■ Given data
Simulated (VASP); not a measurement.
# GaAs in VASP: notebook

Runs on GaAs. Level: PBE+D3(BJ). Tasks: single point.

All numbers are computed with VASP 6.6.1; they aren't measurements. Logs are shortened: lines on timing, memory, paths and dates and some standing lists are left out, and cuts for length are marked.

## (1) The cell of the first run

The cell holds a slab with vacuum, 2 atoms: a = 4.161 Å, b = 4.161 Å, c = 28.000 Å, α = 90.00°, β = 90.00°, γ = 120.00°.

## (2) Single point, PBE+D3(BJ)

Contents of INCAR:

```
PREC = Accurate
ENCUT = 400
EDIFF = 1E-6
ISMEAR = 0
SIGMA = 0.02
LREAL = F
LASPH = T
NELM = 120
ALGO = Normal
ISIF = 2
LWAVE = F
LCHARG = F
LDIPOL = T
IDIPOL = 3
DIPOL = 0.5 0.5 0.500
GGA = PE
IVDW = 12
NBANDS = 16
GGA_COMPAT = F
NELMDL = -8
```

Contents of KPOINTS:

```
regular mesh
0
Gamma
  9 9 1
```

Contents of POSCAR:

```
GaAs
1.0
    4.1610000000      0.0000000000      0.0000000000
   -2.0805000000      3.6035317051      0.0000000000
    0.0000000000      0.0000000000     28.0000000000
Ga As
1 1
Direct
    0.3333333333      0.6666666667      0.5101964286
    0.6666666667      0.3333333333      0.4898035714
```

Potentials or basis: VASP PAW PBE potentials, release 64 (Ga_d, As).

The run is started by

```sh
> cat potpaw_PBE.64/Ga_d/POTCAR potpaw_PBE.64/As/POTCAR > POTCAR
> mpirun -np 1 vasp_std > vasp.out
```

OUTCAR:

■ Work request
What is needed is an exact transcription of every record above.

■ Task response
Simulated (VASP); not a measurement.
# GaAs in VASP: notebook

Runs on GaAs. Level: PBE+D3(BJ). Tasks: single point.

All numbers are computed with VASP 6.6.1; they aren't measurements. Logs are shortened: lines on timing, memory, paths and dates and some standing lists are left out, and cuts for length are marked.

## (1) The cell of the first run

The cell holds a slab with vacuum, 2 atoms: a = 4.161 Å, b = 4.161 Å, c = 28.000 Å, α = 90.00°, β = 90.00°, γ = 120.00°.

## (2) Single point, PBE+D3(BJ)

Contents of INCAR:

```
PREC = Accurate
ENCUT = 400
EDIFF = 1E-6
ISMEAR = 0
SIGMA = 0.02
LREAL = F
LASPH = T
NELM = 120
ALGO = Normal
ISIF = 2
LWAVE = F
LCHARG = F
LDIPOL = T
IDIPOL = 3
DIPOL = 0.5 0.5 0.500
GGA = PE
IVDW = 12
NBANDS = 16
GGA_COMPAT = F
NELMDL = -8
```

Contents of KPOINTS:

```
regular mesh
0
Gamma
  9 9 1
```

Contents of POSCAR:

```
GaAs
1.0
    4.1610000000      0.0000000000      0.0000000000
   -2.0805000000      3.6035317051      0.0000000000
    0.0000000000      0.0000000000     28.0000000000
Ga As
1 1
Direct
    0.3333333333      0.6666666667      0.5101964286
    0.6666666667      0.3333333333      0.4898035714
```

Potentials or basis: VASP PAW PBE potentials, release 64 (Ga_d, As).

The run is started by

```sh
> cat potpaw_PBE.64/Ga_d/POTCAR potpaw_PBE.64/As/POTCAR > POTCAR
> mpirun -np 1 vasp_std > vasp.out
```

OUTCAR:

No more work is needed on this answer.